• Requirement: Could you write out the opening lines of the data, word for word, stopping after the line that contains "## Brine: an equilibrium model"?

• Source information:
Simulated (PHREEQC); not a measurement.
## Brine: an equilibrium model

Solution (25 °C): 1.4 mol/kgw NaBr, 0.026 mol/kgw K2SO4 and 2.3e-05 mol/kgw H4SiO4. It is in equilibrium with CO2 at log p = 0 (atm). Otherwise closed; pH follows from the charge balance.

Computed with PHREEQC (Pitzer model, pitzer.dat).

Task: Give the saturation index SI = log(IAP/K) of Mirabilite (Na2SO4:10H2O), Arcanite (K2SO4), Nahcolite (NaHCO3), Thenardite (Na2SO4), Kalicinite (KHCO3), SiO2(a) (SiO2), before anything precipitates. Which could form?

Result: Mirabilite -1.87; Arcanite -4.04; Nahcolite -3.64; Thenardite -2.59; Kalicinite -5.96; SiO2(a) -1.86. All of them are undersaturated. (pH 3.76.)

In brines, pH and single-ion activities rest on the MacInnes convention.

• Written reply:
Simulated (PHREEQC); not a measurement.
## Brine: an equilibrium model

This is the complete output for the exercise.